### Required action
The required output is the full listing below, reproduced word for word.

————————
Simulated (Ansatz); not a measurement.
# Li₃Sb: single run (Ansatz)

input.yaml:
————————

### Answer space
Simulated (Ansatz); not a measurement.
# Li₃Sb: single run (Ansatz)

input.yaml:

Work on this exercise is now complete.